▶ REQUIRED ACTION
With the line that contains "Computed with CP2K" as the final line, return every line from the start of the data below exactly.

▶ GIVEN DATA

- - -

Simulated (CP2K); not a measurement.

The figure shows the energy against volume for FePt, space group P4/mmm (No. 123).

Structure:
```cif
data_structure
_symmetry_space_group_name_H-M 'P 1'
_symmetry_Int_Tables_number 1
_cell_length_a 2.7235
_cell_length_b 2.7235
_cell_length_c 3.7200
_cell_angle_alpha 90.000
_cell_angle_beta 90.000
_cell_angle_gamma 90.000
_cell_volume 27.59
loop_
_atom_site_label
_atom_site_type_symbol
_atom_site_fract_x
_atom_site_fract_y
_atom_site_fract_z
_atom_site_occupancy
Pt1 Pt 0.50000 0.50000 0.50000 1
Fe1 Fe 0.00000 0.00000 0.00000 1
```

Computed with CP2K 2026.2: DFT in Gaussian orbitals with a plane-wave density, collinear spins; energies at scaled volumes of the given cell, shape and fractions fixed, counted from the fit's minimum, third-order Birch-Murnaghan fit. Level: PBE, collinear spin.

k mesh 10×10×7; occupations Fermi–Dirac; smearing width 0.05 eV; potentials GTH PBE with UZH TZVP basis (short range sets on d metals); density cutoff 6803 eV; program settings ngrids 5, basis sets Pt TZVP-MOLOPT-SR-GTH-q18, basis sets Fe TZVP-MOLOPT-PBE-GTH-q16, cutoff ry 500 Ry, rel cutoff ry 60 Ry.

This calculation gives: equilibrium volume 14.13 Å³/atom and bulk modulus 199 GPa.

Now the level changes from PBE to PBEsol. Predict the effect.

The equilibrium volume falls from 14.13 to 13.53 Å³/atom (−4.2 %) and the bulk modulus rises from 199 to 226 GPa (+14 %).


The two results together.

- - -

▶ SOLUTION
Simulated (CP2K); not a measurement.

The figure shows the energy against volume for FePt, space group P4/mmm (No. 123).

Structure:
```cif
data_structure
_symmetry_space_group_name_H-M 'P 1'
_symmetry_Int_Tables_number 1
_cell_length_a 2.7235
_cell_length_b 2.7235
_cell_length_c 3.7200
_cell_angle_alpha 90.000
_cell_angle_beta 90.000
_cell_angle_gamma 90.000
_cell_volume 27.59
loop_
_atom_site_label
_atom_site_type_symbol
_atom_site_fract_x
_atom_site_fract_y
_atom_site_fract_z
_atom_site_occupancy
Pt1 Pt 0.50000 0.50000 0.50000 1
Fe1 Fe 0.00000 0.00000 0.00000 1
```

Computed with CP2K 2026.2: DFT in Gaussian orbitals with a plane-wave density, collinear spins; energies at scaled volumes of the given cell, shape and fractions fixed, counted from the fit's minimum, third-order Birch-Murnaghan fit. Level: PBE, collinear spin.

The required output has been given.